Work instruction -> Stopping at the line that holds "The cores are", repeat the lines below exactly, starting from the very first and including that final line.

-- Given records follows --
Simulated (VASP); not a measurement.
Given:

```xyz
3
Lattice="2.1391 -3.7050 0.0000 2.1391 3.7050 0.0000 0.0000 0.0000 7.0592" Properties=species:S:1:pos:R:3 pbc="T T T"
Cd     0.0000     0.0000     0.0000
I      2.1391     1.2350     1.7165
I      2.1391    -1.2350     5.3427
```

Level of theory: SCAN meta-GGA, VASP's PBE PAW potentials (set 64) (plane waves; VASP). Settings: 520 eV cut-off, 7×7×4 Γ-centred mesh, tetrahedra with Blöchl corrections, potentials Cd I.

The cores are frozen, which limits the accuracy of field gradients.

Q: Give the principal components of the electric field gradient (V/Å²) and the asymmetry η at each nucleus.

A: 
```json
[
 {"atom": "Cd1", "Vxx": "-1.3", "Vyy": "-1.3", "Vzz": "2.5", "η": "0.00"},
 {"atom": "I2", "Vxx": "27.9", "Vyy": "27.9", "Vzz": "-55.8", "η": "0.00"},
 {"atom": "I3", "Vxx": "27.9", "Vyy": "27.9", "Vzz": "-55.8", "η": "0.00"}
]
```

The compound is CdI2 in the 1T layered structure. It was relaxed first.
-- Given records concluded --

Exercise result ->
Simulated (VASP); not a measurement.
Given:

```xyz
3
Lattice="2.1391 -3.7050 0.0000 2.1391 3.7050 0.0000 0.0000 0.0000 7.0592" Properties=species:S:1:pos:R:3 pbc="T T T"
Cd     0.0000     0.0000     0.0000
I      2.1391     1.2350     1.7165
I      2.1391    -1.2350     5.3427
```

Level of theory: SCAN meta-GGA, VASP's PBE PAW potentials (set 64) (plane waves; VASP). Settings: 520 eV cut-off, 7×7×4 Γ-centred mesh, tetrahedra with Blöchl corrections, potentials Cd I.

The cores are frozen, which limits the accuracy of field gradients.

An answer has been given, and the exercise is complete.